> **WORK REQUEST**: Exactly the lines from the start of the data below through the line containing "- Functional: LDA" must be returned, and no others.

> **INFORMATION SHOWN**:
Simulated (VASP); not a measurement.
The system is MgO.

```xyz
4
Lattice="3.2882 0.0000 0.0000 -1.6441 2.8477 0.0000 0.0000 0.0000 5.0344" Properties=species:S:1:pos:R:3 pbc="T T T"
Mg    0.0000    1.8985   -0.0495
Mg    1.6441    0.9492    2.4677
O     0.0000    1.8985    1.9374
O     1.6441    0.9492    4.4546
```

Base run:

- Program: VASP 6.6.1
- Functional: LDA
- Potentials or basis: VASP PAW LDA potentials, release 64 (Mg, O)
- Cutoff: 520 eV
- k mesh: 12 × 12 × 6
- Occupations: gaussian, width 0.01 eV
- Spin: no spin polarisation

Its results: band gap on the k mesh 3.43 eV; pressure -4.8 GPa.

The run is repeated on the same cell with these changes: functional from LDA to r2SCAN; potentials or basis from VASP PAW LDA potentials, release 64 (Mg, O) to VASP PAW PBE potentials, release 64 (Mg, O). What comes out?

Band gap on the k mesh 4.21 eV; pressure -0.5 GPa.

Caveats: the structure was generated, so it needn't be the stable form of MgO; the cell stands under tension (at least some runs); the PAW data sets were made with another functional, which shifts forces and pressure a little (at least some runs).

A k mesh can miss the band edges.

> **RESPONSE**:
Simulated (VASP); not a measurement.
The system is MgO.

```xyz
4
Lattice="3.2882 0.0000 0.0000 -1.6441 2.8477 0.0000 0.0000 0.0000 5.0344" Properties=species:S:1:pos:R:3 pbc="T T T"
Mg    0.0000    1.8985   -0.0495
Mg    1.6441    0.9492    2.4677
O     0.0000    1.8985    1.9374
O     1.6441    0.9492    4.4546
```

Base run:

- Program: VASP 6.6.1
- Functional: LDA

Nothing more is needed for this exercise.